## PROVIDED MATERIAL
────────────────
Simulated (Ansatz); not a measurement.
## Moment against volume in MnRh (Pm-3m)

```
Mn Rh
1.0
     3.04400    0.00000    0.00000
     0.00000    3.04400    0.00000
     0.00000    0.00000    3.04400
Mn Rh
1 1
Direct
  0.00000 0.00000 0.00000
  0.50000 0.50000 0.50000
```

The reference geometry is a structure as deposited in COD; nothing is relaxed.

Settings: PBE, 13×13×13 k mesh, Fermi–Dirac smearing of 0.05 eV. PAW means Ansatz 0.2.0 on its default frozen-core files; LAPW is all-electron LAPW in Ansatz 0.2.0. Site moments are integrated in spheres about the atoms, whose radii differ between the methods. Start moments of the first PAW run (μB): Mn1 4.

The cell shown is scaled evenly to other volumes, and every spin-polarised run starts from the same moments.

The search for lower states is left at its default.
────────────────

## WORK TASK
Would you output, unchanged, each line from the start of the records to the line that holds "The reference geometry", both included and nothing else?

## TASK RESPONSE
Simulated (Ansatz); not a measurement.
## Moment against volume in MnRh (Pm-3m)

```
Mn Rh
1.0
     3.04400    0.00000    0.00000
     0.00000    3.04400    0.00000
     0.00000    0.00000    3.04400
Mn Rh
1 1
Direct
  0.00000 0.00000 0.00000
  0.50000 0.50000 0.50000
```

The reference geometry is a structure as deposited in COD; nothing is relaxed.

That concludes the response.